Nothing but the lines from the start of the records below through the line that has "quadratic models (default)" should appear, each exactly as given.

INFORMATION SUPPLIED Start Marker

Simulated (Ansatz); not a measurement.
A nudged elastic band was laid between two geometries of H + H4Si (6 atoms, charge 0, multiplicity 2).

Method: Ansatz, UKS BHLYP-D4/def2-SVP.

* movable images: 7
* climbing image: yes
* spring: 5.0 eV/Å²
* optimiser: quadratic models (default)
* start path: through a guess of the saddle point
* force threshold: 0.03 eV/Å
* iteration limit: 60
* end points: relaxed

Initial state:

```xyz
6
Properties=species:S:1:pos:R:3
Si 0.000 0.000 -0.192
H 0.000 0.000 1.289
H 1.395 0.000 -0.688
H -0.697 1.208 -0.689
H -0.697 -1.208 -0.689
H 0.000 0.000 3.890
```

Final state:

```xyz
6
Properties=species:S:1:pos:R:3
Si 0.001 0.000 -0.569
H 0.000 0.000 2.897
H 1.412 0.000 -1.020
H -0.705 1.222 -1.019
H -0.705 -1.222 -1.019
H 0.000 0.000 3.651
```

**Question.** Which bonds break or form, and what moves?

INFORMATION SUPPLIED End Marker

> [YOUR SOLUTION]:
Simulated (Ansatz); not a measurement.
A nudged elastic band was laid between two geometries of H + H4Si (6 atoms, charge 0, multiplicity 2).

Method: Ansatz, UKS BHLYP-D4/def2-SVP.

* movable images: 7
* climbing image: yes
* spring: 5.0 eV/Å²
* optimiser: quadratic models (default)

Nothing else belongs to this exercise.